Material provided:
○ ○ ○

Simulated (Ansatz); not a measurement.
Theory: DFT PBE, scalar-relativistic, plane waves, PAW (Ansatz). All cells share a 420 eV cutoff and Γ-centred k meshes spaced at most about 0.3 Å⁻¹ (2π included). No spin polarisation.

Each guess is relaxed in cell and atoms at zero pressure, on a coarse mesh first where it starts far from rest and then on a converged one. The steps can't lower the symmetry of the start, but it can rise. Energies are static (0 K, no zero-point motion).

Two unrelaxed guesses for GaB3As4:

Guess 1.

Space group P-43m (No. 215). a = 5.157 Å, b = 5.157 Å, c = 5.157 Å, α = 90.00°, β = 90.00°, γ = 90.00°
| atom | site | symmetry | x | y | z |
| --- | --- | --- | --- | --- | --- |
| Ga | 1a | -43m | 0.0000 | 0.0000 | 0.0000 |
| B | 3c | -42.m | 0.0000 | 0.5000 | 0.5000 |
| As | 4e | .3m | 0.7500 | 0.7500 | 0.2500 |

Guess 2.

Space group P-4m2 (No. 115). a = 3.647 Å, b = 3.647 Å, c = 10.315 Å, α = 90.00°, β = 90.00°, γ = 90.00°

○ ○ ○

Work task:
Could you please print the entire listing exactly?

Response area:
Simulated (Ansatz); not a measurement.
Theory: DFT PBE, scalar-relativistic, plane waves, PAW (Ansatz). All cells share a 420 eV cutoff and Γ-centred k meshes spaced at most about 0.3 Å⁻¹ (2π included). No spin polarisation.

Each guess is relaxed in cell and atoms at zero pressure, on a coarse mesh first where it starts far from rest and then on a converged one. The steps can't lower the symmetry of the start, but it can rise. Energies are static (0 K, no zero-point motion).

Two unrelaxed guesses for GaB3As4:

Guess 1.

Space group P-43m (No. 215). a = 5.157 Å, b = 5.157 Å, c = 5.157 Å, α = 90.00°, β = 90.00°, γ = 90.00°
| atom | site | symmetry | x | y | z |
| --- | --- | --- | --- | --- | --- |
| Ga | 1a | -43m | 0.0000 | 0.0000 | 0.0000 |
| B | 3c | -42.m | 0.0000 | 0.5000 | 0.5000 |
| As | 4e | .3m | 0.7500 | 0.7500 | 0.2500 |

Guess 2.

Space group P-4m2 (No. 115). a = 3.647 Å, b = 3.647 Å, c = 10.315 Å, α = 90.00°, β = 90.00°, γ = 90.00°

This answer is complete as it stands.